- [Assigned task]:
Reproduce the data below in full. Nothing should differ from the original.

- [Material supplied]:
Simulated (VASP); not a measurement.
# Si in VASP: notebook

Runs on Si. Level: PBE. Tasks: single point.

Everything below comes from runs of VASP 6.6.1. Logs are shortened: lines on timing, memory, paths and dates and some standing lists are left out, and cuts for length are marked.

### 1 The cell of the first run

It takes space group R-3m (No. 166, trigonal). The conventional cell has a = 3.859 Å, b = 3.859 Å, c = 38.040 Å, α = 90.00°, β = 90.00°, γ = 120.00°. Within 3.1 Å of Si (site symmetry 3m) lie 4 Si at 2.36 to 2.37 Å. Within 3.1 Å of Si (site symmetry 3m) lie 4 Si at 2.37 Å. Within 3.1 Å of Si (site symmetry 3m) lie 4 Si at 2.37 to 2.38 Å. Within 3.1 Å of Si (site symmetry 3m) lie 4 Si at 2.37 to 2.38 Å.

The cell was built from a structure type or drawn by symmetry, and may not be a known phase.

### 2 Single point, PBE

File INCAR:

- [Response]:
Simulated (VASP); not a measurement.
# Si in VASP: notebook

Runs on Si. Level: PBE. Tasks: single point.

Everything below comes from runs of VASP 6.6.1. Logs are shortened: lines on timing, memory, paths and dates and some standing lists are left out, and cuts for length are marked.

### 1 The cell of the first run

It takes space group R-3m (No. 166, trigonal). The conventional cell has a = 3.859 Å, b = 3.859 Å, c = 38.040 Å, α = 90.00°, β = 90.00°, γ = 120.00°. Within 3.1 Å of Si (site symmetry 3m) lie 4 Si at 2.36 to 2.37 Å. Within 3.1 Å of Si (site symmetry 3m) lie 4 Si at 2.37 Å. Within 3.1 Å of Si (site symmetry 3m) lie 4 Si at 2.37 to 2.38 Å. Within 3.1 Å of Si (site symmetry 3m) lie 4 Si at 2.37 to 2.38 Å.

The cell was built from a structure type or drawn by symmetry, and may not be a known phase.

### 2 Single point, PBE

File INCAR:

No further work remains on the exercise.